════════════════

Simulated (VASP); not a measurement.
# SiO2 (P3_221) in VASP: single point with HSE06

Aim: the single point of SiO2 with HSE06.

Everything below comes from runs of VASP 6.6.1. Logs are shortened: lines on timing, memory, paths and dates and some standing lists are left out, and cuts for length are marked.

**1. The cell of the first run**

════════════════

Required action: All of the entries are to be set down again without alteration.

Response area:
Simulated (VASP); not a measurement.
# SiO2 (P3_221) in VASP: single point with HSE06

Aim: the single point of SiO2 with HSE06.

Everything below comes from runs of VASP 6.6.1. Logs are shortened: lines on timing, memory, paths and dates and some standing lists are left out, and cuts for length are marked.

**1. The cell of the first run**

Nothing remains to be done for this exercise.